◆ Data extract:
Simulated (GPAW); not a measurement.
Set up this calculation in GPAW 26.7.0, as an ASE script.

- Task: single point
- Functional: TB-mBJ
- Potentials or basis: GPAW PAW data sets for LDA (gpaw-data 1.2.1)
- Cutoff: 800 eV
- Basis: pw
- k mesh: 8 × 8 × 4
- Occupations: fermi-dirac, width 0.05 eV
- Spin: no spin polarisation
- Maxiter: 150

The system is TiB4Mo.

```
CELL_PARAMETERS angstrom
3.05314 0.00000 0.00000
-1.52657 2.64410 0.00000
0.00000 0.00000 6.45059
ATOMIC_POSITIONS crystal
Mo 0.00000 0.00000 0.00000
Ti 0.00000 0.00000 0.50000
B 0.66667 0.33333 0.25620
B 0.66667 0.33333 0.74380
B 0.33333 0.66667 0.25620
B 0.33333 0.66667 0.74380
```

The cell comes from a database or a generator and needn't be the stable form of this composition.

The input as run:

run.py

◆ Work request: Line by line, print the listing above exactly.

◆ Answer box:
Simulated (GPAW); not a measurement.
Set up this calculation in GPAW 26.7.0, as an ASE script.

- Task: single point
- Functional: TB-mBJ
- Potentials or basis: GPAW PAW data sets for LDA (gpaw-data 1.2.1)
- Cutoff: 800 eV
- Basis: pw
- k mesh: 8 × 8 × 4
- Occupations: fermi-dirac, width 0.05 eV
- Spin: no spin polarisation
- Maxiter: 150

The system is TiB4Mo.

```
CELL_PARAMETERS angstrom
3.05314 0.00000 0.00000
-1.52657 2.64410 0.00000
0.00000 0.00000 6.45059
ATOMIC_POSITIONS crystal
Mo 0.00000 0.00000 0.00000
Ti 0.00000 0.00000 0.50000
B 0.66667 0.33333 0.25620
B 0.66667 0.33333 0.74380
B 0.33333 0.66667 0.25620
B 0.33333 0.66667 0.74380
```

The cell comes from a database or a generator and needn't be the stable form of this composition.

The input as run:

run.py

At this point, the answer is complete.